* [Supplied data]

<<<<

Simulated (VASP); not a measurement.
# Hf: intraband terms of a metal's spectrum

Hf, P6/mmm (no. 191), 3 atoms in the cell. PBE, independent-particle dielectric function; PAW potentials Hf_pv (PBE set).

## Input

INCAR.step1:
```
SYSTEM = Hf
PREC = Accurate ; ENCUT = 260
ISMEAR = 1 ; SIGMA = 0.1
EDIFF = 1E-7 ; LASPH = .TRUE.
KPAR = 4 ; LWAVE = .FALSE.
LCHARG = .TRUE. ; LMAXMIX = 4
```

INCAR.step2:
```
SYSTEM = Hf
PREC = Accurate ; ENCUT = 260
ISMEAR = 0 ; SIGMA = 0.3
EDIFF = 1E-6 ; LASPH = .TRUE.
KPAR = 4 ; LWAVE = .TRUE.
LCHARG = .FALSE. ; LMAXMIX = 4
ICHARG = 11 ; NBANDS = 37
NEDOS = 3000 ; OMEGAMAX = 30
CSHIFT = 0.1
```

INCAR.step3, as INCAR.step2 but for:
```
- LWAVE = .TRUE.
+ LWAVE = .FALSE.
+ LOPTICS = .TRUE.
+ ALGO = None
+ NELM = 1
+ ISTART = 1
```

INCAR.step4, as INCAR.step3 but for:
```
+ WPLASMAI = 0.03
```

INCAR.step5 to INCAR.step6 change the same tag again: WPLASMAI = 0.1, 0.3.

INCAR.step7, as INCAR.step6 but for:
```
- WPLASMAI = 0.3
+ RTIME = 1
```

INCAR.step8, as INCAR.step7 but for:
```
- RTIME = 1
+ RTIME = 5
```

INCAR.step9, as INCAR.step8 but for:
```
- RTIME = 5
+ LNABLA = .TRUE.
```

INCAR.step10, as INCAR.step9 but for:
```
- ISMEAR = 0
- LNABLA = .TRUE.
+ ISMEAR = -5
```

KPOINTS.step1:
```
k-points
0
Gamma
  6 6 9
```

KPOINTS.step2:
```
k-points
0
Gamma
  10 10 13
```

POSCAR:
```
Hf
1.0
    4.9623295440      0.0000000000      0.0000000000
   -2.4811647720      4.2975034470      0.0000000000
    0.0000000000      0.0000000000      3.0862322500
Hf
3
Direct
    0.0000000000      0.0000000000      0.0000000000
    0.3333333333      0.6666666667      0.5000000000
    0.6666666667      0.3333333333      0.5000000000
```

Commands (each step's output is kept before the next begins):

>>>>

* [Requirement] Using the entries above, quote each line verbatim from the first through the line that contains "INCAR.step5 to INCAR.step6".

* [Exercise response]
Simulated (VASP); not a measurement.
# Hf: intraband terms of a metal's spectrum

Hf, P6/mmm (no. 191), 3 atoms in the cell. PBE, independent-particle dielectric function; PAW potentials Hf_pv (PBE set).

## Input

INCAR.step1:
```
SYSTEM = Hf
PREC = Accurate ; ENCUT = 260
ISMEAR = 1 ; SIGMA = 0.1
EDIFF = 1E-7 ; LASPH = .TRUE.
KPAR = 4 ; LWAVE = .FALSE.
LCHARG = .TRUE. ; LMAXMIX = 4
```

INCAR.step2:
```
SYSTEM = Hf
PREC = Accurate ; ENCUT = 260
ISMEAR = 0 ; SIGMA = 0.3
EDIFF = 1E-6 ; LASPH = .TRUE.
KPAR = 4 ; LWAVE = .TRUE.
LCHARG = .FALSE. ; LMAXMIX = 4
ICHARG = 11 ; NBANDS = 37
NEDOS = 3000 ; OMEGAMAX = 30
CSHIFT = 0.1
```

INCAR.step3, as INCAR.step2 but for:
```
- LWAVE = .TRUE.
+ LWAVE = .FALSE.
+ LOPTICS = .TRUE.
+ ALGO = None
+ NELM = 1
+ ISTART = 1
```

INCAR.step4, as INCAR.step3 but for:
```
+ WPLASMAI = 0.03
```

INCAR.step5 to INCAR.step6 change the same tag again: WPLASMAI = 0.1, 0.3.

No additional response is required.